• REQUIRED ACTION
Please output the data below exactly as given, starting at its first line and stopping after the line that contains "Barriers: single points".

--- GIVEN INFORMATION Enclosed Below ---

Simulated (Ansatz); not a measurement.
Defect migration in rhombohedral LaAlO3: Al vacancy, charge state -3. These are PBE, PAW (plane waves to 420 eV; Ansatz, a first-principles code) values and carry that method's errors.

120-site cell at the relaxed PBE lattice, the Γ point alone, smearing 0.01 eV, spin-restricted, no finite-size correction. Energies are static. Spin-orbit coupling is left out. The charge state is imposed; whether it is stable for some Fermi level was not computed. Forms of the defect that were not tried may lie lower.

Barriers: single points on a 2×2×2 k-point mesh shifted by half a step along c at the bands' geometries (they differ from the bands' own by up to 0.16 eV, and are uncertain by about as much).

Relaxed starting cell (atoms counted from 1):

--- End of Enclosed GIVEN INFORMATION ---

• WRITTEN RESPONSE
Simulated (Ansatz); not a measurement.
Defect migration in rhombohedral LaAlO3: Al vacancy, charge state -3. These are PBE, PAW (plane waves to 420 eV; Ansatz, a first-principles code) values and carry that method's errors.

120-site cell at the relaxed PBE lattice, the Γ point alone, smearing 0.01 eV, spin-restricted, no finite-size correction. Energies are static. Spin-orbit coupling is left out. The charge state is imposed; whether it is stable for some Fermi level was not computed. Forms of the defect that were not tried may lie lower.

Barriers: single points on a 2×2×2 k-point mesh shifted by half a step along c at the bands' geometries (they differ from the bands' own by up to 0.16 eV, and are uncertain by about as much).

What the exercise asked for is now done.